## [Assigned task]
Output each record exactly. Leave none out.

## [Material shown]
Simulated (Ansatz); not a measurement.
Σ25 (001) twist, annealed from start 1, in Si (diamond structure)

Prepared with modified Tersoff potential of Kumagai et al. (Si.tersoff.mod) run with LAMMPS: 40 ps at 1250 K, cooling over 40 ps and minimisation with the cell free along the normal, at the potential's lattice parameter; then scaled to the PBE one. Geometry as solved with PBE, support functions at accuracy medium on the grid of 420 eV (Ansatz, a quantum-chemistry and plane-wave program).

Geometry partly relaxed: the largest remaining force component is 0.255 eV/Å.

## [Answer space]
Simulated (Ansatz); not a measurement.
Σ25 (001) twist, annealed from start 1, in Si (diamond structure)

Prepared with modified Tersoff potential of Kumagai et al. (Si.tersoff.mod) run with LAMMPS: 40 ps at 1250 K, cooling over 40 ps and minimisation with the cell free along the normal, at the potential's lattice parameter; then scaled to the PBE one. Geometry as solved with PBE, support functions at accuracy medium on the grid of 420 eV (Ansatz, a quantum-chemistry and plane-wave program).

Geometry partly relaxed: the largest remaining force component is 0.255 eV/Å.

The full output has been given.